→ ACTION ITEM
Copy out the entries that follow. Leave none out.

→ RECORDS SHOWN
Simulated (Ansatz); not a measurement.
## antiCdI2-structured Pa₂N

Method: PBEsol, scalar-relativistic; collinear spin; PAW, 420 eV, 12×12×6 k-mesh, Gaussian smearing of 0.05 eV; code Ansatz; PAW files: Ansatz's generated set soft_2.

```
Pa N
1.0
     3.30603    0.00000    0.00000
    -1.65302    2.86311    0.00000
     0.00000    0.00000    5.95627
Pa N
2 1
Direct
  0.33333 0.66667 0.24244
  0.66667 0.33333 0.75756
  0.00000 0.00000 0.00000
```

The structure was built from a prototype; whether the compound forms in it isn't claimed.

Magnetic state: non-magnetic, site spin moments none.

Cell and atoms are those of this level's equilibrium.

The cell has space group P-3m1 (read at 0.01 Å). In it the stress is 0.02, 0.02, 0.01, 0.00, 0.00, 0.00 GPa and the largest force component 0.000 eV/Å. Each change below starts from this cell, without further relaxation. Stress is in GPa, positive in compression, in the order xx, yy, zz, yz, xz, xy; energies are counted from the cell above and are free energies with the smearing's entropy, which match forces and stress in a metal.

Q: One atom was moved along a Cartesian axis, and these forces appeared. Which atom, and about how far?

→ WRITTEN SOLUTION
Simulated (Ansatz); not a measurement.
## antiCdI2-structured Pa₂N

Method: PBEsol, scalar-relativistic; collinear spin; PAW, 420 eV, 12×12×6 k-mesh, Gaussian smearing of 0.05 eV; code Ansatz; PAW files: Ansatz's generated set soft_2.

```
Pa N
1.0
     3.30603    0.00000    0.00000
    -1.65302    2.86311    0.00000
     0.00000    0.00000    5.95627
Pa N
2 1
Direct
  0.33333 0.66667 0.24244
  0.66667 0.33333 0.75756
  0.00000 0.00000 0.00000
```

The structure was built from a prototype; whether the compound forms in it isn't claimed.

Magnetic state: non-magnetic, site spin moments none.

Cell and atoms are those of this level's equilibrium.

The cell has space group P-3m1 (read at 0.01 Å). In it the stress is 0.02, 0.02, 0.01, 0.00, 0.00, 0.00 GPa and the largest force component 0.000 eV/Å. Each change below starts from this cell, without further relaxation. Stress is in GPa, positive in compression, in the order xx, yy, zz, yz, xz, xy; energies are counted from the cell above and are free energies with the smearing's entropy, which match forces and stress in a metal.

Q: One atom was moved along a Cartesian axis, and these forces appeared. Which atom, and about how far?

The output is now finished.